* [Requirement]
An identical copy of the data below is needed.

────

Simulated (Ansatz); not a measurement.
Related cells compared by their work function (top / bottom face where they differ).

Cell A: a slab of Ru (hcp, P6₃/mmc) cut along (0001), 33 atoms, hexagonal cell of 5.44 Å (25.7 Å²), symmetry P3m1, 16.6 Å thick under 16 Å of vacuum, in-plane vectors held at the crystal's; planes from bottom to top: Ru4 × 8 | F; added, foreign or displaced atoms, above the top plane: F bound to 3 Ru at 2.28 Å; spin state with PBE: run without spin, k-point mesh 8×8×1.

────

* [Problem solution]
Simulated (Ansatz); not a measurement.
Related cells compared by their work function (top / bottom face where they differ).

Cell A: a slab of Ru (hcp, P6₃/mmc) cut along (0001), 33 atoms, hexagonal cell of 5.44 Å (25.7 Å²), symmetry P3m1, 16.6 Å thick under 16 Å of vacuum, in-plane vectors held at the crystal's; planes from bottom to top: Ru4 × 8 | F; added, foreign or displaced atoms, above the top plane: F bound to 3 Ru at 2.28 Å; spin state with PBE: run without spin, k-point mesh 8×8×1.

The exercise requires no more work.